### WORK REQUEST:
Using the records below, output the stretch that opens with the line containing "The system is CaO." and closes with the line containing "Caveats: the structure", exactly and including both lines, with nothing more.

======== DATASET ENTRIES

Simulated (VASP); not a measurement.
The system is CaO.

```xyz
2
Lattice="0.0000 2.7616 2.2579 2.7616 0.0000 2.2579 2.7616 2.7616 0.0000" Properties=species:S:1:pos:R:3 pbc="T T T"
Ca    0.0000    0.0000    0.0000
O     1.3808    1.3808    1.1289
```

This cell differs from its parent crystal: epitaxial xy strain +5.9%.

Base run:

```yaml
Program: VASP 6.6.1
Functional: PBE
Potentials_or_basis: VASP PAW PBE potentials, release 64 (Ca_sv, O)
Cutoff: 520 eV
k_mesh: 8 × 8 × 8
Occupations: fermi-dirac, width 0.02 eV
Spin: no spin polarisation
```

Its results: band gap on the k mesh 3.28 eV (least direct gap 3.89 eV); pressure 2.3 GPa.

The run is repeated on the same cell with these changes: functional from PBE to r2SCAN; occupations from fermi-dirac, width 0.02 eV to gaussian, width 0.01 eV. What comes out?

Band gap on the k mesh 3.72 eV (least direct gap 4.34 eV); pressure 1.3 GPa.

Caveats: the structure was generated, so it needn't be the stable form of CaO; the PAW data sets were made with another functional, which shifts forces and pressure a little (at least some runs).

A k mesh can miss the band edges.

================

### ANSWER SECTION:
The system is CaO.

```xyz
2
Lattice="0.0000 2.7616 2.2579 2.7616 0.0000 2.2579 2.7616 2.7616 0.0000" Properties=species:S:1:pos:R:3 pbc="T T T"
Ca    0.0000    0.0000    0.0000
O     1.3808    1.3808    1.1289
```

This cell differs from its parent crystal: epitaxial xy strain +5.9%.

Base run:

```yaml
Program: VASP 6.6.1
Functional: PBE
Potentials_or_basis: VASP PAW PBE potentials, release 64 (Ca_sv, O)
Cutoff: 520 eV
k_mesh: 8 × 8 × 8
Occupations: fermi-dirac, width 0.02 eV
Spin: no spin polarisation
```

Its results: band gap on the k mesh 3.28 eV (least direct gap 3.89 eV); pressure 2.3 GPa.

The run is repeated on the same cell with these changes: functional from PBE to r2SCAN; occupations from fermi-dirac, width 0.02 eV to gaussian, width 0.01 eV. What comes out?

Band gap on the k mesh 3.72 eV (least direct gap 4.34 eV); pressure 1.3 GPa.

Caveats: the structure was generated, so it needn't be the stable form of CaO; the PAW data sets were made with another functional, which shifts forces and pressure a little (at least some runs).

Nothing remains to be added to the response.